→ **Exercise data**:
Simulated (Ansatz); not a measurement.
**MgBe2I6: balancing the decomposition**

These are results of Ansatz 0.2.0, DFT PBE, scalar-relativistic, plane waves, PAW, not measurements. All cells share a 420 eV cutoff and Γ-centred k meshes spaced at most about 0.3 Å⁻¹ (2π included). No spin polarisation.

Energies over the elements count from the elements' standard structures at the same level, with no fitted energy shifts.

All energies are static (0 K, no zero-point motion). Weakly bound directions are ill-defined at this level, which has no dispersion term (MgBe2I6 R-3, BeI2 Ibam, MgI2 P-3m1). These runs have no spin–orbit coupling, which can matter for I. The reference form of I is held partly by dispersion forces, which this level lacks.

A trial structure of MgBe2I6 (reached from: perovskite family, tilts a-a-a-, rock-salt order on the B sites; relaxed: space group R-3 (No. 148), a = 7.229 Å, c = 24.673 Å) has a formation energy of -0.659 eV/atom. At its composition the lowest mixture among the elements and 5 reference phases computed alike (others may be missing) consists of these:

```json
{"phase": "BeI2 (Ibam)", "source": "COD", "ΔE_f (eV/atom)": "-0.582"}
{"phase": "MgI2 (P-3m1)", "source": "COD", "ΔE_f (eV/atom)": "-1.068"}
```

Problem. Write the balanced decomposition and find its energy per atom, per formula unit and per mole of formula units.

→ **Brief**:
Without altering a single word, transcribe the entries above.

→ **Written answer**:
Simulated (Ansatz); not a measurement.
**MgBe2I6: balancing the decomposition**

These are results of Ansatz 0.2.0, DFT PBE, scalar-relativistic, plane waves, PAW, not measurements. All cells share a 420 eV cutoff and Γ-centred k meshes spaced at most about 0.3 Å⁻¹ (2π included). No spin polarisation.

Energies over the elements count from the elements' standard structures at the same level, with no fitted energy shifts.

All energies are static (0 K, no zero-point motion). Weakly bound directions are ill-defined at this level, which has no dispersion term (MgBe2I6 R-3, BeI2 Ibam, MgI2 P-3m1). These runs have no spin–orbit coupling, which can matter for I. The reference form of I is held partly by dispersion forces, which this level lacks.

A trial structure of MgBe2I6 (reached from: perovskite family, tilts a-a-a-, rock-salt order on the B sites; relaxed: space group R-3 (No. 148), a = 7.229 Å, c = 24.673 Å) has a formation energy of -0.659 eV/atom. At its composition the lowest mixture among the elements and 5 reference phases computed alike (others may be missing) consists of these:

```json
{"phase": "BeI2 (Ibam)", "source": "COD", "ΔE_f (eV/atom)": "-0.582"}
{"phase": "MgI2 (P-3m1)", "source": "COD", "ΔE_f (eV/atom)": "-1.068"}
```

Problem. Write the balanced decomposition and find its energy per atom, per formula unit and per mole of formula units.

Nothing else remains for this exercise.